=====

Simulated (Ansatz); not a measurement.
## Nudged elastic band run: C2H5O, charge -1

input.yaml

=====

◆ ASSIGNED TASK:
Each record must be duplicated exactly, with none missing.

◆ TASK SOLUTION:
Simulated (Ansatz); not a measurement.
## Nudged elastic band run: C2H5O, charge -1

input.yaml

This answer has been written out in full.